__Data records__:
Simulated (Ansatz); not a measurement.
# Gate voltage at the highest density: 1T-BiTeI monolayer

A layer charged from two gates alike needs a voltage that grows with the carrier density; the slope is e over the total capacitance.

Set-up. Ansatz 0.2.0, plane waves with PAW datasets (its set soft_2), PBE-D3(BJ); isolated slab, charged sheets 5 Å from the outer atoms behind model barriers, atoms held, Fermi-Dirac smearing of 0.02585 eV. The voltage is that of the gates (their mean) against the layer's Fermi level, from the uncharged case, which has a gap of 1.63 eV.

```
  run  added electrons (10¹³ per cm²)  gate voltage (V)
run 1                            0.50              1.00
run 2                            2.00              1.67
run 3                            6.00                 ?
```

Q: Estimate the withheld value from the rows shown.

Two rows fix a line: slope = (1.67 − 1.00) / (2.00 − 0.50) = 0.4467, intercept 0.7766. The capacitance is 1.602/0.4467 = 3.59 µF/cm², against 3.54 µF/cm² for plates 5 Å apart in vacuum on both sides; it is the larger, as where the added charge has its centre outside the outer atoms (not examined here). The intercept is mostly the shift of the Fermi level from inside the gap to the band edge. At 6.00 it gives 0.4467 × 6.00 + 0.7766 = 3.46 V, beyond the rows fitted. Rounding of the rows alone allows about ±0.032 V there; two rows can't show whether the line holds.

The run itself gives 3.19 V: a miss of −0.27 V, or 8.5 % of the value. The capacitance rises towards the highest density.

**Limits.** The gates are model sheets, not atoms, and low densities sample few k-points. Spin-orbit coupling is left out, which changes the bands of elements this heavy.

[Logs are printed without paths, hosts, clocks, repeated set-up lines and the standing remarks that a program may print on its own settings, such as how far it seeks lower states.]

__Brief__:
Of the entries listed above, reproduce only the lines starting at the line containing "Two rows fix" and ending at the line containing "elements this heavy.". Include both, exactly as they stand.

__Task result__:
Two rows fix a line: slope = (1.67 − 1.00) / (2.00 − 0.50) = 0.4467, intercept 0.7766. The capacitance is 1.602/0.4467 = 3.59 µF/cm², against 3.54 µF/cm² for plates 5 Å apart in vacuum on both sides; it is the larger, as where the added charge has its centre outside the outer atoms (not examined here). The intercept is mostly the shift of the Fermi level from inside the gap to the band edge. At 6.00 it gives 0.4467 × 6.00 + 0.7766 = 3.46 V, beyond the rows fitted. Rounding of the rows alone allows about ±0.032 V there; two rows can't show whether the line holds.

The run itself gives 3.19 V: a miss of −0.27 V, or 8.5 % of the value. The capacitance rises towards the highest density.

**Limits.** The gates are model sheets, not atoms, and low densities sample few k-points. Spin-orbit coupling is left out, which changes the bands of elements this heavy.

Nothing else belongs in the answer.